◇ ◇ ◇
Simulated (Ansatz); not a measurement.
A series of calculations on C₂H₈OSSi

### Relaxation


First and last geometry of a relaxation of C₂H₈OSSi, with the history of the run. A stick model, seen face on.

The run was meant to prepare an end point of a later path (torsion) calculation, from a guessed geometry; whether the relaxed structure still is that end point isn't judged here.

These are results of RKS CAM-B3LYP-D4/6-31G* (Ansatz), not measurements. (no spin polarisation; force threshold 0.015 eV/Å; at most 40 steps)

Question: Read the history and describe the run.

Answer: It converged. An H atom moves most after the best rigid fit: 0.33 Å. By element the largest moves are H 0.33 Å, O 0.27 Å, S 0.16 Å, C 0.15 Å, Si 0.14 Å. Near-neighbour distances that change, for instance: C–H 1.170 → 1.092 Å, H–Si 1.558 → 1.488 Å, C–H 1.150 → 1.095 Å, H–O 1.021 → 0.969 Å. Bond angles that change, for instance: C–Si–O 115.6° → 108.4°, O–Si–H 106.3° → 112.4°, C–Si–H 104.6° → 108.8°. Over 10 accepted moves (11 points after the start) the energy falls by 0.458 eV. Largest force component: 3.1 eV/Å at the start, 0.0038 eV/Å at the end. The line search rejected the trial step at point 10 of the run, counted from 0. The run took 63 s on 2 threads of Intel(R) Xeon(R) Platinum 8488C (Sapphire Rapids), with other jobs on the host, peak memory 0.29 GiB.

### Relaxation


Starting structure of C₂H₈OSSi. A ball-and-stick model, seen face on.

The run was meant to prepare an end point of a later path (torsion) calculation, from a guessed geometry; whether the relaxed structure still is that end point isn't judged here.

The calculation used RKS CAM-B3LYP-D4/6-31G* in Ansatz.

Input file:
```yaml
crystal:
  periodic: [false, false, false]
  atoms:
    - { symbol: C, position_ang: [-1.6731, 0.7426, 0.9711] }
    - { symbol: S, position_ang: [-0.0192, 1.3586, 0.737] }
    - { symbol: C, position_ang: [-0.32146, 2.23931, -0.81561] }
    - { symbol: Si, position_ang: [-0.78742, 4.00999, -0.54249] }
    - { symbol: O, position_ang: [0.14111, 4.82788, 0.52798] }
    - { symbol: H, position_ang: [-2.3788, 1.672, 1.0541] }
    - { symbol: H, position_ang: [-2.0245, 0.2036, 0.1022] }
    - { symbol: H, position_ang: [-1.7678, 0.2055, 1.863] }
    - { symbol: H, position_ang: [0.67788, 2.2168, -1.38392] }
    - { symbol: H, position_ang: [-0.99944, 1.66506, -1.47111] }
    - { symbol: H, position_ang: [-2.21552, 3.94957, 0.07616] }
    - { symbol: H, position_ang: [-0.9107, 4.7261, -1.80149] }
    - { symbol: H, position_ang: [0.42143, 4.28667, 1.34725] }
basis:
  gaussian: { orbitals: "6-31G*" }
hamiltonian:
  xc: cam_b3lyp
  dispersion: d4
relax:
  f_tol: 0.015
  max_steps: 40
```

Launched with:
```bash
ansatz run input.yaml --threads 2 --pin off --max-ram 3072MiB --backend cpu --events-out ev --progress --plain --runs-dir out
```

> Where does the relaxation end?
◇ ◇ ◇

◆ Required action ◆
Transcribe the lines above between the line holding "A series of calculations on C₂H₈OSSi" and the line holding "Question: Read the", inclusive, exactly as they stand and with nothing added.

◆ Response ◆
A series of calculations on C₂H₈OSSi

### Relaxation


First and last geometry of a relaxation of C₂H₈OSSi, with the history of the run. A stick model, seen face on.

The run was meant to prepare an end point of a later path (torsion) calculation, from a guessed geometry; whether the relaxed structure still is that end point isn't judged here.

These are results of RKS CAM-B3LYP-D4/6-31G* (Ansatz), not measurements. (no spin polarisation; force threshold 0.015 eV/Å; at most 40 steps)

Question: Read the history and describe the run.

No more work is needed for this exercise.